▶ Activity:
Print out the entire listing verbatim.

BEGIN Entries supplied

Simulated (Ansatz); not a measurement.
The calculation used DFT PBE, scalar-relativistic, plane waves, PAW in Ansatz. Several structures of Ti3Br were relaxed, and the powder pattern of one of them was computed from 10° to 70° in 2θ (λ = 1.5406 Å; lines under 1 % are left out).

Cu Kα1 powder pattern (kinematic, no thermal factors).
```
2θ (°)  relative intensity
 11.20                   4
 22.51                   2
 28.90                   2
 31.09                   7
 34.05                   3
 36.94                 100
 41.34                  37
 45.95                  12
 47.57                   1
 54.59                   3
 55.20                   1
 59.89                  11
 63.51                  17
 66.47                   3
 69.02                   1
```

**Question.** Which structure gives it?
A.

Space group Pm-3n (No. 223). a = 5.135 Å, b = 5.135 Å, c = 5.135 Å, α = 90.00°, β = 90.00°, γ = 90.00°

END Entries supplied

▶ Answer area:
Simulated (Ansatz); not a measurement.
The calculation used DFT PBE, scalar-relativistic, plane waves, PAW in Ansatz. Several structures of Ti3Br were relaxed, and the powder pattern of one of them was computed from 10° to 70° in 2θ (λ = 1.5406 Å; lines under 1 % are left out).

Cu Kα1 powder pattern (kinematic, no thermal factors).
```
2θ (°)  relative intensity
 11.20                   4
 22.51                   2
 28.90                   2
 31.09                   7
 34.05                   3
 36.94                 100
 41.34                  37
 45.95                  12
 47.57                   1
 54.59                   3
 55.20                   1
 59.89                  11
 63.51                  17
 66.47                   3
 69.02                   1
```

**Question.** Which structure gives it?
A.

Space group Pm-3n (No. 223). a = 5.135 Å, b = 5.135 Å, c = 5.135 Å, α = 90.00°, β = 90.00°, γ = 90.00°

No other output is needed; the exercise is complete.